Brief: Please repeat the listing exactly, starting at its first line and stopping after the line that contains "1.55e-8 | 7.55e-9 |".

★ ★ ★
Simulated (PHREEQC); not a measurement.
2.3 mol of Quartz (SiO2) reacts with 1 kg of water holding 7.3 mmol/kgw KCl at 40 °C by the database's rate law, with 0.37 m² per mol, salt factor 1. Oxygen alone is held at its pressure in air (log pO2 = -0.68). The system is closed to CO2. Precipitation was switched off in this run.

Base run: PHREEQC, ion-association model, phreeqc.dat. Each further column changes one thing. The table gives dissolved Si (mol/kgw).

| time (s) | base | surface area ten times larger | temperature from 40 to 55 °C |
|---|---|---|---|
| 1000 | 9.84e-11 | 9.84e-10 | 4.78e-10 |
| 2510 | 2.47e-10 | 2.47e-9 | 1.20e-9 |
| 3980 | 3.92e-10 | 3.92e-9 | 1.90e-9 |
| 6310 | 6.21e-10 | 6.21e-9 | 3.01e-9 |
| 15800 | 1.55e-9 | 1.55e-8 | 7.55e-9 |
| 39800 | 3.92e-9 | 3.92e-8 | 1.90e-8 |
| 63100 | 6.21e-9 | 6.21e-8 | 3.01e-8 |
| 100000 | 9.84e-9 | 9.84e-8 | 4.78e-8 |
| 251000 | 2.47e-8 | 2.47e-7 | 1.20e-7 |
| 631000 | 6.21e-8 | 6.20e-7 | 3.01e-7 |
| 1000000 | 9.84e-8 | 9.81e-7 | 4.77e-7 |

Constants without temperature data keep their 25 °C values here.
★ ★ ★

Exercise response:
Simulated (PHREEQC); not a measurement.
2.3 mol of Quartz (SiO2) reacts with 1 kg of water holding 7.3 mmol/kgw KCl at 40 °C by the database's rate law, with 0.37 m² per mol, salt factor 1. Oxygen alone is held at its pressure in air (log pO2 = -0.68). The system is closed to CO2. Precipitation was switched off in this run.

Base run: PHREEQC, ion-association model, phreeqc.dat. Each further column changes one thing. The table gives dissolved Si (mol/kgw).

| time (s) | base | surface area ten times larger | temperature from 40 to 55 °C |
|---|---|---|---|
| 1000 | 9.84e-11 | 9.84e-10 | 4.78e-10 |
| 2510 | 2.47e-10 | 2.47e-9 | 1.20e-9 |
| 3980 | 3.92e-10 | 3.92e-9 | 1.90e-9 |
| 6310 | 6.21e-10 | 6.21e-9 | 3.01e-9 |
| 15800 | 1.55e-9 | 1.55e-8 | 7.55e-9 |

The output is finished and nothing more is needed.